■ Provided information
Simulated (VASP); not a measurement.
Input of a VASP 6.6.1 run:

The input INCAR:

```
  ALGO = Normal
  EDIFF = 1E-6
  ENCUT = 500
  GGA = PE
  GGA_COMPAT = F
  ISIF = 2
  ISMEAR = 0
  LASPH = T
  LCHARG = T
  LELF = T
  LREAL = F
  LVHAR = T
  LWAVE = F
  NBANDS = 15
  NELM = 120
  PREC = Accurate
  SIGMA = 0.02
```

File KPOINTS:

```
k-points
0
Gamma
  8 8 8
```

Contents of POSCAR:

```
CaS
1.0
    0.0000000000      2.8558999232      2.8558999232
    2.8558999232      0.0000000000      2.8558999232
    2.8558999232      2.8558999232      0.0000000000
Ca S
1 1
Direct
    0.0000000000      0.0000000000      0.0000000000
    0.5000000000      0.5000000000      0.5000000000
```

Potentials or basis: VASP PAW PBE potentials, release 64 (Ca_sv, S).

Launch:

■ Exercise
When you repeat the data, keep each line exactly as given.

■ Your response
Simulated (VASP); not a measurement.
Input of a VASP 6.6.1 run:

The input INCAR:

```
  ALGO = Normal
  EDIFF = 1E-6
  ENCUT = 500
  GGA = PE
  GGA_COMPAT = F
  ISIF = 2
  ISMEAR = 0
  LASPH = T
  LCHARG = T
  LELF = T
  LREAL = F
  LVHAR = T
  LWAVE = F
  NBANDS = 15
  NELM = 120
  PREC = Accurate
  SIGMA = 0.02
```

File KPOINTS:

```
k-points
0
Gamma
  8 8 8
```

Contents of POSCAR:

```
CaS
1.0
    0.0000000000      2.8558999232      2.8558999232
    2.8558999232      0.0000000000      2.8558999232
    2.8558999232      2.8558999232      0.0000000000
Ca S
1 1
Direct
    0.0000000000      0.0000000000      0.0000000000
    0.5000000000      0.5000000000      0.5000000000
```

Potentials or basis: VASP PAW PBE potentials, release 64 (Ca_sv, S).

Launch:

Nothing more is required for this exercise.